▸ **ACTION ITEM**
Please write every entry out again, exactly as it reads below.

- Opening Delimiter -

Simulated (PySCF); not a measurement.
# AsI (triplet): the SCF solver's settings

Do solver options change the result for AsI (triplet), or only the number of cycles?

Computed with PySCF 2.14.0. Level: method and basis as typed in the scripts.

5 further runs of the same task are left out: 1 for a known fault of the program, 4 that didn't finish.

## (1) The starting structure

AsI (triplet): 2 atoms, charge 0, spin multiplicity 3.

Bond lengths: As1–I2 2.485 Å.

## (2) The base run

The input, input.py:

- Closing Delimiter -

▸ **ANSWER BOX**
Simulated (PySCF); not a measurement.
# AsI (triplet): the SCF solver's settings

Do solver options change the result for AsI (triplet), or only the number of cycles?

Computed with PySCF 2.14.0. Level: method and basis as typed in the scripts.

5 further runs of the same task are left out: 1 for a known fault of the program, 4 that didn't finish.

## (1) The starting structure

AsI (triplet): 2 atoms, charge 0, spin multiplicity 3.

Bond lengths: As1–I2 2.485 Å.

## (2) The base run

The input, input.py:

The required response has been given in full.